Top of Data provided

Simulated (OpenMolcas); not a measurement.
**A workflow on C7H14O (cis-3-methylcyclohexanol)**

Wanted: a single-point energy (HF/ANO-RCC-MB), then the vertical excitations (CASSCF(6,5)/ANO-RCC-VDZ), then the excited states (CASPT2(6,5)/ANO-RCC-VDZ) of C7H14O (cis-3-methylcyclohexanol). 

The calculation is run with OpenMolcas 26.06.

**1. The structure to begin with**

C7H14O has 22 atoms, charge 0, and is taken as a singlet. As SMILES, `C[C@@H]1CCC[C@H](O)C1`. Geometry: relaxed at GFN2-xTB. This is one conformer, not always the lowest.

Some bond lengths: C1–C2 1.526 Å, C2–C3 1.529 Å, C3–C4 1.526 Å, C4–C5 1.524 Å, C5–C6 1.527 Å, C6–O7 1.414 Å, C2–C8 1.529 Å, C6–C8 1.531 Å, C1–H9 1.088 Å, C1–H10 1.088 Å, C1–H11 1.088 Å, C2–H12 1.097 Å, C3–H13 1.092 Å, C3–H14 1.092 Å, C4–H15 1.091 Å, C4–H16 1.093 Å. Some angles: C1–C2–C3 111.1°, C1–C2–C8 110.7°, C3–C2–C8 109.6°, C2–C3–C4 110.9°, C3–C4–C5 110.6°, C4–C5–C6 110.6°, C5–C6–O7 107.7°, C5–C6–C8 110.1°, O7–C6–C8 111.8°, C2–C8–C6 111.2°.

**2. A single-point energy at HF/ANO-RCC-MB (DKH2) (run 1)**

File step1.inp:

Bottom of Data provided

Assigned task – What is needed is a verbatim copy of every line in the records above from the one containing "C7H14O has 22" down to the one containing "Some bond lengths: C1–C2", both included, and nothing more.

Written response –
C7H14O has 22 atoms, charge 0, and is taken as a singlet. As SMILES, `C[C@@H]1CCC[C@H](O)C1`. Geometry: relaxed at GFN2-xTB. This is one conformer, not always the lowest.

Some bond lengths: C1–C2 1.526 Å, C2–C3 1.529 Å, C3–C4 1.526 Å, C4–C5 1.524 Å, C5–C6 1.527 Å, C6–O7 1.414 Å, C2–C8 1.529 Å, C6–C8 1.531 Å, C1–H9 1.088 Å, C1–H10 1.088 Å, C1–H11 1.088 Å, C2–H12 1.097 Å, C3–H13 1.092 Å, C3–H14 1.092 Å, C4–H15 1.091 Å, C4–H16 1.093 Å. Some angles: C1–C2–C3 111.1°, C1–C2–C8 110.7°, C3–C2–C8 109.6°, C2–C3–C4 110.9°, C3–C4–C5 110.6°, C4–C5–C6 110.6°, C5–C6–O7 107.7°, C5–C6–C8 110.1°, O7–C6–C8 111.8°, C2–C8–C6 111.2°.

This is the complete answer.